An identical copy of all the entries is the required result.

[[ Dataset excerpts, beginning ]]

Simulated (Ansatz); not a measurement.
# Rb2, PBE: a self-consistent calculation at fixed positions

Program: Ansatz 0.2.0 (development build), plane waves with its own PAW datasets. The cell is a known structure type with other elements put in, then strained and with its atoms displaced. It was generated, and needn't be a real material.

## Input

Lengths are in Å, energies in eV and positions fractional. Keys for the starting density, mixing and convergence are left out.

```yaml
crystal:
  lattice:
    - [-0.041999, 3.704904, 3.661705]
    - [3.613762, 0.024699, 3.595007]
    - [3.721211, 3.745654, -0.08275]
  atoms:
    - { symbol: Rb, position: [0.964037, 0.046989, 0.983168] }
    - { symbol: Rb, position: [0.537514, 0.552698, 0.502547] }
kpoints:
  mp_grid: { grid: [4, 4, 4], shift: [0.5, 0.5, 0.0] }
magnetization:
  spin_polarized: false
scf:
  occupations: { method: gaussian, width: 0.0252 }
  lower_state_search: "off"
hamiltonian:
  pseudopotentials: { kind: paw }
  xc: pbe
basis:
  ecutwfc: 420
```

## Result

[[ Dataset excerpts, end ]]

**Answer area:**
Simulated (Ansatz); not a measurement.
# Rb2, PBE: a self-consistent calculation at fixed positions

Program: Ansatz 0.2.0 (development build), plane waves with its own PAW datasets. The cell is a known structure type with other elements put in, then strained and with its atoms displaced. It was generated, and needn't be a real material.

## Input

Lengths are in Å, energies in eV and positions fractional. Keys for the starting density, mixing and convergence are left out.

```yaml
crystal:
  lattice:
    - [-0.041999, 3.704904, 3.661705]
    - [3.613762, 0.024699, 3.595007]
    - [3.721211, 3.745654, -0.08275]
  atoms:
    - { symbol: Rb, position: [0.964037, 0.046989, 0.983168] }
    - { symbol: Rb, position: [0.537514, 0.552698, 0.502547] }
kpoints:
  mp_grid: { grid: [4, 4, 4], shift: [0.5, 0.5, 0.0] }
magnetization:
  spin_polarized: false
scf:
  occupations: { method: gaussian, width: 0.0252 }
  lower_state_search: "off"
hamiltonian:
  pseudopotentials: { kind: paw }
  xc: pbe
basis:
  ecutwfc: 420
```

## Result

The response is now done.